[Start of section]

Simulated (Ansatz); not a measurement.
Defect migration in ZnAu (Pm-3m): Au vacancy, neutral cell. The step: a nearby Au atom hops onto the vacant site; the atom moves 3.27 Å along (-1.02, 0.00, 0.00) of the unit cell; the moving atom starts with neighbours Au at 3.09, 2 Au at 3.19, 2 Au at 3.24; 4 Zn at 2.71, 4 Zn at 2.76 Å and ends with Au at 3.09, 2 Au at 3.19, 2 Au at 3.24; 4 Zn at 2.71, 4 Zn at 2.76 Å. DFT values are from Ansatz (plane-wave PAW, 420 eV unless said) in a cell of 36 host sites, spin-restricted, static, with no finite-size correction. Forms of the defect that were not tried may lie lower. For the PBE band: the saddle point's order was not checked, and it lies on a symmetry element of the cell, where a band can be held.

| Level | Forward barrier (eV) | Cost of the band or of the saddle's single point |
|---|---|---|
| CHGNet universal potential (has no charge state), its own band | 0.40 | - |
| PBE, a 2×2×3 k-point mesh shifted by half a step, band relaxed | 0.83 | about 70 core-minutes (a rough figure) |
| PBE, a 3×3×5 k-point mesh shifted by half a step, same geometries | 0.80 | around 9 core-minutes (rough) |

[End of section]

◆ **Work request**: Only the lines from the one containing "Defect migration in" through the one containing "rough figure) |" are to be retyped, both boundary lines included, with no other material.

◆ **Response**:
Defect migration in ZnAu (Pm-3m): Au vacancy, neutral cell. The step: a nearby Au atom hops onto the vacant site; the atom moves 3.27 Å along (-1.02, 0.00, 0.00) of the unit cell; the moving atom starts with neighbours Au at 3.09, 2 Au at 3.19, 2 Au at 3.24; 4 Zn at 2.71, 4 Zn at 2.76 Å and ends with Au at 3.09, 2 Au at 3.19, 2 Au at 3.24; 4 Zn at 2.71, 4 Zn at 2.76 Å. DFT values are from Ansatz (plane-wave PAW, 420 eV unless said) in a cell of 36 host sites, spin-restricted, static, with no finite-size correction. Forms of the defect that were not tried may lie lower. For the PBE band: the saddle point's order was not checked, and it lies on a symmetry element of the cell, where a band can be held.

| Level | Forward barrier (eV) | Cost of the band or of the saddle's single point |
|---|---|---|
| CHGNet universal potential (has no charge state), its own band | 0.40 | - |
| PBE, a 2×2×3 k-point mesh shifted by half a step, band relaxed | 0.83 | about 70 core-minutes (a rough figure) |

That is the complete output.